__Work order__.
Give back all the data below exactly as it is shown.

__Excerpted records__.
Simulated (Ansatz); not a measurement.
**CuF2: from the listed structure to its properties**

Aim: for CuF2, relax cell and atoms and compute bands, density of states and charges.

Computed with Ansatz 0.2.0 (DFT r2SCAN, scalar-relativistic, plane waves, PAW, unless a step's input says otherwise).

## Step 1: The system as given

__Exercise output__.
Simulated (Ansatz); not a measurement.
**CuF2: from the listed structure to its properties**

Aim: for CuF2, relax cell and atoms and compute bands, density of states and charges.

Computed with Ansatz 0.2.0 (DFT r2SCAN, scalar-relativistic, plane waves, PAW, unless a step's input says otherwise).

## Step 1: The system as given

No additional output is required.